§ Work order: Please keep to the lines below from the one with "N2 lies behind" through the one with "### What is", and restate them word for word, ends included.

----------

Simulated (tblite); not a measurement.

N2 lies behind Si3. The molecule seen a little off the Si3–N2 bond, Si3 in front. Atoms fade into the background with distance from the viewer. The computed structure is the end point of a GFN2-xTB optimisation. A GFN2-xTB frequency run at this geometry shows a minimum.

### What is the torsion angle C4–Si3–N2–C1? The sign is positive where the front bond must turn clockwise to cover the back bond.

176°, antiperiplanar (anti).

----------

§ Worked solution:
N2 lies behind Si3. The molecule seen a little off the Si3–N2 bond, Si3 in front. Atoms fade into the background with distance from the viewer. The computed structure is the end point of a GFN2-xTB optimisation. A GFN2-xTB frequency run at this geometry shows a minimum.

### What is the torsion angle C4–Si3–N2–C1? The sign is positive where the front bond must turn clockwise to cover the back bond.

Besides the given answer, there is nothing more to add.